══════════

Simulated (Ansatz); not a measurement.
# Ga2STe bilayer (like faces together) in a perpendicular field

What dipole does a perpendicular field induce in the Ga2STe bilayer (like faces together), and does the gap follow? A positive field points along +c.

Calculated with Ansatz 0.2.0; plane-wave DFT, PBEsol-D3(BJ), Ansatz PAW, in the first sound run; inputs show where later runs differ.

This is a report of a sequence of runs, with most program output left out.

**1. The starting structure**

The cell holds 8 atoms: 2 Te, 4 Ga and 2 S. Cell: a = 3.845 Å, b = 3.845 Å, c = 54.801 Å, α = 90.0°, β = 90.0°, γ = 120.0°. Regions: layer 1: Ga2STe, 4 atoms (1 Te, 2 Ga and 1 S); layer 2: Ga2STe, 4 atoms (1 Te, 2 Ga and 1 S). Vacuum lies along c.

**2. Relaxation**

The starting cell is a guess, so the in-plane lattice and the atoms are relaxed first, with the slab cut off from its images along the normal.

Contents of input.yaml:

══════════

Return exactly what appears above, from the first line of the entries to the line with "Calculated with Ansatz", inclusive.

**Answer area**.
Simulated (Ansatz); not a measurement.
# Ga2STe bilayer (like faces together) in a perpendicular field

What dipole does a perpendicular field induce in the Ga2STe bilayer (like faces together), and does the gap follow? A positive field points along +c.

Calculated with Ansatz 0.2.0; plane-wave DFT, PBEsol-D3(BJ), Ansatz PAW, in the first sound run; inputs show where later runs differ.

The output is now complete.